## Record extracts
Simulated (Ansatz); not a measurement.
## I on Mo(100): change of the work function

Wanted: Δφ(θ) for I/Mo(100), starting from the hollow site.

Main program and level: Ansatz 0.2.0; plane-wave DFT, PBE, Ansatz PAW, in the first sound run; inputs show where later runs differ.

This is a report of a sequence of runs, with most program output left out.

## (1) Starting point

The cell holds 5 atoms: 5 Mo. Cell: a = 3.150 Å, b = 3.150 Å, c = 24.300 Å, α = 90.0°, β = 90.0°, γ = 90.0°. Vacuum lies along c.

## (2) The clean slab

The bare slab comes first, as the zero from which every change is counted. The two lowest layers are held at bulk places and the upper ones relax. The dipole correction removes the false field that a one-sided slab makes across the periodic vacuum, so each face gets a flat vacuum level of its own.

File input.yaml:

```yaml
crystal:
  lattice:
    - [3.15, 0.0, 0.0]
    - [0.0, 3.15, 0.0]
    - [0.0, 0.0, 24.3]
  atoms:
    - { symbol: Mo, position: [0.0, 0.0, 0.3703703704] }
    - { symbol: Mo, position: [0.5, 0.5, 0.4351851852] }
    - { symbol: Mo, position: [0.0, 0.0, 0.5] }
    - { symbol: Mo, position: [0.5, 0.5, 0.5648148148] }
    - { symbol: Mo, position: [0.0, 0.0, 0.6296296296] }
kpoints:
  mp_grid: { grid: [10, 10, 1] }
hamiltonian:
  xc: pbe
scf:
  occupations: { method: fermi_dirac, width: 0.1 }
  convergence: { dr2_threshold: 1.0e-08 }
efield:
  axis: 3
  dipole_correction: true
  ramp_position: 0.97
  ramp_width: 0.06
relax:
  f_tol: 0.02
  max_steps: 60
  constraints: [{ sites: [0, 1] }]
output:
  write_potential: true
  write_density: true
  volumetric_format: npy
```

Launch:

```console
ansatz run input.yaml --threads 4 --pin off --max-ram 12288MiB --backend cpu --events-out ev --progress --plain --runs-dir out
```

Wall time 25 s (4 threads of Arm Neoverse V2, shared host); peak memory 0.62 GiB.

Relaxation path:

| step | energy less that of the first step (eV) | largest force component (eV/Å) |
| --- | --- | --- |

## Assignment
Retype every line up to and including the one that contains "## (1) Starting point", beginning at the first line of the records, with no edits.

## Task result
Simulated (Ansatz); not a measurement.
## I on Mo(100): change of the work function

Wanted: Δφ(θ) for I/Mo(100), starting from the hollow site.

Main program and level: Ansatz 0.2.0; plane-wave DFT, PBE, Ansatz PAW, in the first sound run; inputs show where later runs differ.

This is a report of a sequence of runs, with most program output left out.

## (1) Starting point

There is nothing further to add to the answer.